====== Provided material ======

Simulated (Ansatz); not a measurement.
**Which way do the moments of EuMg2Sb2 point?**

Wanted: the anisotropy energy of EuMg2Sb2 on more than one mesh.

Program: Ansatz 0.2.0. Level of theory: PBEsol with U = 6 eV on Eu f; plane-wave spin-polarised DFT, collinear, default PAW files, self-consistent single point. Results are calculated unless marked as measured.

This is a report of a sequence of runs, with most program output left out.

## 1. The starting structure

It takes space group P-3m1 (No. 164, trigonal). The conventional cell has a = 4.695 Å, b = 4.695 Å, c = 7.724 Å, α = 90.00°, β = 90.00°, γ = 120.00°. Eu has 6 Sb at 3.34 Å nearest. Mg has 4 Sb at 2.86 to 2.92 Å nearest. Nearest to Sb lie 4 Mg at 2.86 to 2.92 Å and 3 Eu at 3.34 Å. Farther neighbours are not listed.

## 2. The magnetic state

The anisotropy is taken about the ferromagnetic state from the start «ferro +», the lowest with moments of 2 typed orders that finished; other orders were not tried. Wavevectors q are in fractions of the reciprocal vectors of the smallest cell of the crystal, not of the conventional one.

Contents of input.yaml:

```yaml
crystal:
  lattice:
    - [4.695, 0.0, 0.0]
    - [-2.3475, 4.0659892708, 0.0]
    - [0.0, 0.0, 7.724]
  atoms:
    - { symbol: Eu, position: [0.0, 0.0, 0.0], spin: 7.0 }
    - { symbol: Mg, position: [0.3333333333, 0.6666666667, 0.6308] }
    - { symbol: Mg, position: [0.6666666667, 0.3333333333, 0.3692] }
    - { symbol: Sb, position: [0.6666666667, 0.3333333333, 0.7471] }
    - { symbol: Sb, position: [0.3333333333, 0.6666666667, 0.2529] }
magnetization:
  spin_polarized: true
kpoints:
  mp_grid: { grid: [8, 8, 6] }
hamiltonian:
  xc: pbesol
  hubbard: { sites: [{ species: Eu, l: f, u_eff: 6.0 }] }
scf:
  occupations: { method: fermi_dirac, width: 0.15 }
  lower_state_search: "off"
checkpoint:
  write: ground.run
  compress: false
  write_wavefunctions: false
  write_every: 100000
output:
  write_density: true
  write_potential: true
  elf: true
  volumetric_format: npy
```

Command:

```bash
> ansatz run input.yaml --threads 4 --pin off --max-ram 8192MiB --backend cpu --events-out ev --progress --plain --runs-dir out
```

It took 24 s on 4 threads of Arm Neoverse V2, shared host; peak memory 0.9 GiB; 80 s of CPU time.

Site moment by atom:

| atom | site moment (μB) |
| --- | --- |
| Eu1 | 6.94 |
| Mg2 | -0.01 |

======

Among the records above, a stretch begins at the line containing "It took 24 s" and ends at the line containing "Eu1 | 6.94 |". Restate that stretch word for word, and nothing else.

It took 24 s on 4 threads of Arm Neoverse V2, shared host; peak memory 0.9 GiB; 80 s of CPU time.

Site moment by atom:

| atom | site moment (μB) |
| --- | --- |
| Eu1 | 6.94 |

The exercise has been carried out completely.